## [Assignment]
Of the material below, the lines to be retyped are those from the line containing "Q: Which element moves most?" through the line containing "A: The largest", inclusive; reproduce them exactly.

## [Extracted data]
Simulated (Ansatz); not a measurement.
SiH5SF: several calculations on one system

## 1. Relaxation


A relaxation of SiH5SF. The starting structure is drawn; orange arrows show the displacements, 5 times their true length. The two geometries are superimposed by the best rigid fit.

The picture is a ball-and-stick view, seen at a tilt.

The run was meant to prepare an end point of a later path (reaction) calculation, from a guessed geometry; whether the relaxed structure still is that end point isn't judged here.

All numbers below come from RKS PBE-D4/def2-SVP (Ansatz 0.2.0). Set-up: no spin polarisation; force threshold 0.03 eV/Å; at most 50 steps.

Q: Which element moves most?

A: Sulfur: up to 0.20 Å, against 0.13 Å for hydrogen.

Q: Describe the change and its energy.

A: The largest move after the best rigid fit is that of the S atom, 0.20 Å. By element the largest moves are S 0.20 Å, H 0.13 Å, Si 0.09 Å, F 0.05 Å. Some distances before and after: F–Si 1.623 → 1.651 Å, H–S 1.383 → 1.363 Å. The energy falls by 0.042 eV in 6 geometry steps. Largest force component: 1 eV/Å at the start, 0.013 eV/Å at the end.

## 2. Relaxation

## [Written solution]
Q: Which element moves most?

A: Sulfur: up to 0.20 Å, against 0.13 Å for hydrogen.

Q: Describe the change and its energy.

A: The largest move after the best rigid fit is that of the S atom, 0.20 Å. By element the largest moves are S 0.20 Å, H 0.13 Å, Si 0.09 Å, F 0.05 Å. Some distances before and after: F–Si 1.623 → 1.651 Å, H–S 1.383 → 1.363 Å. The energy falls by 0.042 eV in 6 geometry steps. Largest force component: 1 eV/Å at the start, 0.013 eV/Å at the end.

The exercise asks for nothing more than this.